Please transcribe every record below exactly as written.

── Provided information ──

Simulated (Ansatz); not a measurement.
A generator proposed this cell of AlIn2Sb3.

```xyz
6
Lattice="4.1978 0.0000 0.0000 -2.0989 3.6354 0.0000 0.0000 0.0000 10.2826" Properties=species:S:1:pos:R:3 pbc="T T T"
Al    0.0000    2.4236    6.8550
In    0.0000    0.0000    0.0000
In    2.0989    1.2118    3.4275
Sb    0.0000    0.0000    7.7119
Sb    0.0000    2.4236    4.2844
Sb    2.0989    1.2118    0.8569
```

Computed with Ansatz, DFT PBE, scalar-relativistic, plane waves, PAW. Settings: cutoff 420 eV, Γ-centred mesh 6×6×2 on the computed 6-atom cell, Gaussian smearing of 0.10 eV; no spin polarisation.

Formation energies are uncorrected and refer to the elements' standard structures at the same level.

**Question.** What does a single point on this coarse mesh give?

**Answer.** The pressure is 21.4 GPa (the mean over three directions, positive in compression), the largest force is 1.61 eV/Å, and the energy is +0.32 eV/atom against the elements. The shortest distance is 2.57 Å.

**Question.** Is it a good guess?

───

Exercise result:
Simulated (Ansatz); not a measurement.
A generator proposed this cell of AlIn2Sb3.

```xyz
6
Lattice="4.1978 0.0000 0.0000 -2.0989 3.6354 0.0000 0.0000 0.0000 10.2826" Properties=species:S:1:pos:R:3 pbc="T T T"
Al    0.0000    2.4236    6.8550
In    0.0000    0.0000    0.0000
In    2.0989    1.2118    3.4275
Sb    0.0000    0.0000    7.7119
Sb    0.0000    2.4236    4.2844
Sb    2.0989    1.2118    0.8569
```

Computed with Ansatz, DFT PBE, scalar-relativistic, plane waves, PAW. Settings: cutoff 420 eV, Γ-centred mesh 6×6×2 on the computed 6-atom cell, Gaussian smearing of 0.10 eV; no spin polarisation.

Formation energies are uncorrected and refer to the elements' standard structures at the same level.

**Question.** What does a single point on this coarse mesh give?

**Answer.** The pressure is 21.4 GPa (the mean over three directions, positive in compression), the largest force is 1.61 eV/Å, and the energy is +0.32 eV/atom against the elements. The shortest distance is 2.57 Å.

**Question.** Is it a good guess?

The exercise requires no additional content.